→ Work instruction
Starting at the first entry, print everything through the last exactly.

→ Material shown
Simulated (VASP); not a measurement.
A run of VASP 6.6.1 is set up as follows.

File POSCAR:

→ Answer space
Simulated (VASP); not a measurement.
A run of VASP 6.6.1 is set up as follows.

File POSCAR:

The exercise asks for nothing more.